TASK ITEM => Set down again exactly the lines of the listing below that fall between the line holding "The reaction that" and the line holding "Summarise the run.", inclusive.

== Segment start ==
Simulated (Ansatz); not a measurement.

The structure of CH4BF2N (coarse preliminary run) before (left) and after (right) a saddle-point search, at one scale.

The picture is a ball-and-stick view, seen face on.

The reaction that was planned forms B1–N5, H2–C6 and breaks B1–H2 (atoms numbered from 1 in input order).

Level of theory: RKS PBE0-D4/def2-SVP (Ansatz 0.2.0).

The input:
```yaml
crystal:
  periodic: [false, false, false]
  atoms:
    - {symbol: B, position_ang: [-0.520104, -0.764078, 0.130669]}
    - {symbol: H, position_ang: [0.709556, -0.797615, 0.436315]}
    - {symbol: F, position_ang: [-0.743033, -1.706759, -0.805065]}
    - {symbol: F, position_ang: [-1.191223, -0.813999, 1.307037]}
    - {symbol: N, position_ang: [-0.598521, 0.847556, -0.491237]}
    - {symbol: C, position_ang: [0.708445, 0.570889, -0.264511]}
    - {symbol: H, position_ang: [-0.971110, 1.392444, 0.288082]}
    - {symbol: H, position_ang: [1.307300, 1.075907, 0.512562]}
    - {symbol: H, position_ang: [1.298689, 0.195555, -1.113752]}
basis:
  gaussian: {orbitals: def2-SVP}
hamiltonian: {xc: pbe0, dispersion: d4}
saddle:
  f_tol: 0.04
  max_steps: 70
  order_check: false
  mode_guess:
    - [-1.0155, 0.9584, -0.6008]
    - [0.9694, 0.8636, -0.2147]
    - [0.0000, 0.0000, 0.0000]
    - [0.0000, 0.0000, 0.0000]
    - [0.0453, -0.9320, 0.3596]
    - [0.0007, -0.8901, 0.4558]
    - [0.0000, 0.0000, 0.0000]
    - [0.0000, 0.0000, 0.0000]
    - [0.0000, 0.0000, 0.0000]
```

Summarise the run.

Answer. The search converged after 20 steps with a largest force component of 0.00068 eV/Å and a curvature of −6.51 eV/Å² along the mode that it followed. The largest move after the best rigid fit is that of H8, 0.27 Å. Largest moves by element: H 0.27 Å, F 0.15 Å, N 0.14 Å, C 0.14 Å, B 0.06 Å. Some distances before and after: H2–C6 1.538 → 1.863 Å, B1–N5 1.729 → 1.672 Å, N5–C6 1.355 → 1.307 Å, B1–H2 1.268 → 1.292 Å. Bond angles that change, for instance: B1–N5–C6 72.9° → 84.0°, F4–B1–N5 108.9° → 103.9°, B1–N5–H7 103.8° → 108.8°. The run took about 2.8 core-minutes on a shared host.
== Segment end ==

EXERCISE SOLUTION =>
The reaction that was planned forms B1–N5, H2–C6 and breaks B1–H2 (atoms numbered from 1 in input order).

Level of theory: RKS PBE0-D4/def2-SVP (Ansatz 0.2.0).

The input:
```yaml
crystal:
  periodic: [false, false, false]
  atoms:
    - {symbol: B, position_ang: [-0.520104, -0.764078, 0.130669]}
    - {symbol: H, position_ang: [0.709556, -0.797615, 0.436315]}
    - {symbol: F, position_ang: [-0.743033, -1.706759, -0.805065]}
    - {symbol: F, position_ang: [-1.191223, -0.813999, 1.307037]}
    - {symbol: N, position_ang: [-0.598521, 0.847556, -0.491237]}
    - {symbol: C, position_ang: [0.708445, 0.570889, -0.264511]}
    - {symbol: H, position_ang: [-0.971110, 1.392444, 0.288082]}
    - {symbol: H, position_ang: [1.307300, 1.075907, 0.512562]}
    - {symbol: H, position_ang: [1.298689, 0.195555, -1.113752]}
basis:
  gaussian: {orbitals: def2-SVP}
hamiltonian: {xc: pbe0, dispersion: d4}
saddle:
  f_tol: 0.04
  max_steps: 70
  order_check: false
  mode_guess:
    - [-1.0155, 0.9584, -0.6008]
    - [0.9694, 0.8636, -0.2147]
    - [0.0000, 0.0000, 0.0000]
    - [0.0000, 0.0000, 0.0000]
    - [0.0453, -0.9320, 0.3596]
    - [0.0007, -0.8901, 0.4558]
    - [0.0000, 0.0000, 0.0000]
    - [0.0000, 0.0000, 0.0000]
    - [0.0000, 0.0000, 0.0000]
```

Summarise the run.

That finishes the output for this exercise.